DATA LISTING:
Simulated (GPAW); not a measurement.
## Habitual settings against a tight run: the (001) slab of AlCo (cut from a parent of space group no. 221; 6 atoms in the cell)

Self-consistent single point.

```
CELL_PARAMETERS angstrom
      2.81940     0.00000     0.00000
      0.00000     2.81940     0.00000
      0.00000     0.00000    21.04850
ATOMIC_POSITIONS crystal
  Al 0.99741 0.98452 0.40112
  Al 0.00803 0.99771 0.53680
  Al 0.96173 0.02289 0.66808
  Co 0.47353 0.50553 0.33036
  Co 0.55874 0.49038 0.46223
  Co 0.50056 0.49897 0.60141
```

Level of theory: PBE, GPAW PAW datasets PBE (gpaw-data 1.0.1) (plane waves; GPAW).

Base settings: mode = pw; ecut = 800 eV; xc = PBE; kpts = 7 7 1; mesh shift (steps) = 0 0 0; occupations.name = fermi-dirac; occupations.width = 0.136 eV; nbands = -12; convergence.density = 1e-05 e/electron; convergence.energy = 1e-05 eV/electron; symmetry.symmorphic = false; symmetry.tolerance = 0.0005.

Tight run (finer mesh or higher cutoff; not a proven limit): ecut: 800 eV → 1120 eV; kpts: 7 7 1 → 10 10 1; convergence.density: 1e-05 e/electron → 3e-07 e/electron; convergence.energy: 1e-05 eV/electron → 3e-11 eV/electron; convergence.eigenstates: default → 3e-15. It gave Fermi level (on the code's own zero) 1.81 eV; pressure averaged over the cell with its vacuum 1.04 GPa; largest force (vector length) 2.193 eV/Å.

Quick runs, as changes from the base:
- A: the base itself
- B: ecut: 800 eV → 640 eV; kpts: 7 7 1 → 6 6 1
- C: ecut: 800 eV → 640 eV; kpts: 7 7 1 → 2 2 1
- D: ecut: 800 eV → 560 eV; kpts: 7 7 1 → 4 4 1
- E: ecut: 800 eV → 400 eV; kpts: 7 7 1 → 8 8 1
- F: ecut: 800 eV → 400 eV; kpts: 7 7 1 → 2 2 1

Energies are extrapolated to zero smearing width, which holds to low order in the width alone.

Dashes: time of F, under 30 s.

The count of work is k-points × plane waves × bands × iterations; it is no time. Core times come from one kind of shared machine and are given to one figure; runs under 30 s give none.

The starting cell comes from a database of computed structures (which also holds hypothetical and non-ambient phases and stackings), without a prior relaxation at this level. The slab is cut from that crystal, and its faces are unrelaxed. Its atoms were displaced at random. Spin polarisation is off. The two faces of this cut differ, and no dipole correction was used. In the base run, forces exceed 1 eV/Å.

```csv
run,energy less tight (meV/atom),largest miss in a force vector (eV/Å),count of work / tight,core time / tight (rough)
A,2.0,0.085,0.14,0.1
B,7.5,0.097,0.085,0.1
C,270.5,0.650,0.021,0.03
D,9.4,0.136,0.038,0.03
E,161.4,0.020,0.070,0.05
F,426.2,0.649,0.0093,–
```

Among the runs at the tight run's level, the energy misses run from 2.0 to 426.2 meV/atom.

REQUIREMENT:
Begin with the line above that has "Base settings: mode" and continue through the line that has "- F: ecut: 800", setting each one down exactly. Stop there.

PROBLEM SOLUTION:
Base settings: mode = pw; ecut = 800 eV; xc = PBE; kpts = 7 7 1; mesh shift (steps) = 0 0 0; occupations.name = fermi-dirac; occupations.width = 0.136 eV; nbands = -12; convergence.density = 1e-05 e/electron; convergence.energy = 1e-05 eV/electron; symmetry.symmorphic = false; symmetry.tolerance = 0.0005.

Tight run (finer mesh or higher cutoff; not a proven limit): ecut: 800 eV → 1120 eV; kpts: 7 7 1 → 10 10 1; convergence.density: 1e-05 e/electron → 3e-07 e/electron; convergence.energy: 1e-05 eV/electron → 3e-11 eV/electron; convergence.eigenstates: default → 3e-15. It gave Fermi level (on the code's own zero) 1.81 eV; pressure averaged over the cell with its vacuum 1.04 GPa; largest force (vector length) 2.193 eV/Å.

Quick runs, as changes from the base:
- A: the base itself
- B: ecut: 800 eV → 640 eV; kpts: 7 7 1 → 6 6 1
- C: ecut: 800 eV → 640 eV; kpts: 7 7 1 → 2 2 1
- D: ecut: 800 eV → 560 eV; kpts: 7 7 1 → 4 4 1
- E: ecut: 800 eV → 400 eV; kpts: 7 7 1 → 8 8 1
- F: ecut: 800 eV → 400 eV; kpts: 7 7 1 → 2 2 1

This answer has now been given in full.